*REQUIRED ACTION*: Return the entire listing exactly, leaving nothing out.

*EXTRACTED MATERIAL*:
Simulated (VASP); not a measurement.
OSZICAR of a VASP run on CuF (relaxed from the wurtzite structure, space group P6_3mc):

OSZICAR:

*EXPECTED ANSWER*:
Simulated (VASP); not a measurement.
OSZICAR of a VASP run on CuF (relaxed from the wurtzite structure, space group P6_3mc):

OSZICAR:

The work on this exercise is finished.